Restate the records in full, so that each line matches the original exactly.

-------------------------

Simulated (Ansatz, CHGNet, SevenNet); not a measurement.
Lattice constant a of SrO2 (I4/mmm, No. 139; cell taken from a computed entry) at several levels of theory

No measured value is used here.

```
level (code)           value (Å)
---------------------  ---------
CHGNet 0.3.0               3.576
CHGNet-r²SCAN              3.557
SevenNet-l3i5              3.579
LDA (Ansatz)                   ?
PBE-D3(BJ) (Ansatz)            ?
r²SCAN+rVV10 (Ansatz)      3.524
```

-------------------------

### Task result
Simulated (Ansatz, CHGNet, SevenNet); not a measurement.
Lattice constant a of SrO2 (I4/mmm, No. 139; cell taken from a computed entry) at several levels of theory

No measured value is used here.

```
level (code)           value (Å)
---------------------  ---------
CHGNet 0.3.0               3.576
CHGNet-r²SCAN              3.557
SevenNet-l3i5              3.579
LDA (Ansatz)                   ?
PBE-D3(BJ) (Ansatz)            ?
r²SCAN+rVV10 (Ansatz)      3.524
```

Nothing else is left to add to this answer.